Activity:
Copy exactly the lines of the material below that run from the one containing "Potentials or basis: PseudoDojo" through the one containing "Answer: None (metal". Copy no other lines.

Data provided:
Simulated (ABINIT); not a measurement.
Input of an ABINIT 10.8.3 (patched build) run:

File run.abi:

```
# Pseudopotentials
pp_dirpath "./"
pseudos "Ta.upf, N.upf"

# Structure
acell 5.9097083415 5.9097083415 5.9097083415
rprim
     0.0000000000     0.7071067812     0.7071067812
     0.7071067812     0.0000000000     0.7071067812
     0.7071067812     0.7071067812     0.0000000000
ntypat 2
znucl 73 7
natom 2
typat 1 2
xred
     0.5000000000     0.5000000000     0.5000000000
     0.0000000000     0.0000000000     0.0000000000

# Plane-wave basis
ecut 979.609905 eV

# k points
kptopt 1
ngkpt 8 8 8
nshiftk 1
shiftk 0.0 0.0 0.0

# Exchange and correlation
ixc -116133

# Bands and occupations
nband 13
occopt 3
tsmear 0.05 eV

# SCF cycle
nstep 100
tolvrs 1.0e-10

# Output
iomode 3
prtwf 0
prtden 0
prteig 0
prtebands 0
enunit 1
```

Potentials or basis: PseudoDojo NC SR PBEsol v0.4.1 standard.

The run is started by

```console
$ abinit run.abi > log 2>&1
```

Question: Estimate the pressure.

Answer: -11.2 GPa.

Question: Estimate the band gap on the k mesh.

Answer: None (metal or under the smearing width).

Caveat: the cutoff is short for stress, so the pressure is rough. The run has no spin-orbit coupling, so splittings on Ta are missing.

Answer box:
Potentials or basis: PseudoDojo NC SR PBEsol v0.4.1 standard.

The run is started by

```console
$ abinit run.abi > log 2>&1
```

Question: Estimate the pressure.

Answer: -11.2 GPa.

Question: Estimate the band gap on the k mesh.

Answer: None (metal or under the smearing width).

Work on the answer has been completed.